- **RECORDS SHOWN**:
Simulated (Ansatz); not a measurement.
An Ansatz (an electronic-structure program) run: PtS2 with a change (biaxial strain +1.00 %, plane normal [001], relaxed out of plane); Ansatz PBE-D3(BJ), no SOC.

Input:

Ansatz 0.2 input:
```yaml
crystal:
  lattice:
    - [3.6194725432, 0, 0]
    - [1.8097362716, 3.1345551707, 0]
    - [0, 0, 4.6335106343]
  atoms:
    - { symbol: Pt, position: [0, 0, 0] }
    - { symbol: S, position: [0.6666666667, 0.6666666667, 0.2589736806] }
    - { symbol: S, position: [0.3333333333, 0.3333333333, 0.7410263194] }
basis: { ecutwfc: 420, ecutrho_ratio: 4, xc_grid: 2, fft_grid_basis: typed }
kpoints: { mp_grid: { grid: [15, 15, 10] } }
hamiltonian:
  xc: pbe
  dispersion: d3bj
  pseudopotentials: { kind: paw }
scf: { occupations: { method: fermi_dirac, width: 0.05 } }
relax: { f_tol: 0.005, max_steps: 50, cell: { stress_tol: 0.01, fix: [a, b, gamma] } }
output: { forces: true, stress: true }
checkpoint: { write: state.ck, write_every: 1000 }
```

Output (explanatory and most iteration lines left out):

- **EXERCISE**:
Type out the whole listing once more, exactly as written.

- **EXERCISE SOLUTION**:
Simulated (Ansatz); not a measurement.
An Ansatz (an electronic-structure program) run: PtS2 with a change (biaxial strain +1.00 %, plane normal [001], relaxed out of plane); Ansatz PBE-D3(BJ), no SOC.

Input:

Ansatz 0.2 input:
```yaml
crystal:
  lattice:
    - [3.6194725432, 0, 0]
    - [1.8097362716, 3.1345551707, 0]
    - [0, 0, 4.6335106343]
  atoms:
    - { symbol: Pt, position: [0, 0, 0] }
    - { symbol: S, position: [0.6666666667, 0.6666666667, 0.2589736806] }
    - { symbol: S, position: [0.3333333333, 0.3333333333, 0.7410263194] }
basis: { ecutwfc: 420, ecutrho_ratio: 4, xc_grid: 2, fft_grid_basis: typed }
kpoints: { mp_grid: { grid: [15, 15, 10] } }
hamiltonian:
  xc: pbe
  dispersion: d3bj
  pseudopotentials: { kind: paw }
scf: { occupations: { method: fermi_dirac, width: 0.05 } }
relax: { f_tol: 0.005, max_steps: 50, cell: { stress_tol: 0.01, fix: [a, b, gamma] } }
output: { forces: true, stress: true }
checkpoint: { write: state.ck, write_every: 1000 }
```

Output (explanatory and most iteration lines left out):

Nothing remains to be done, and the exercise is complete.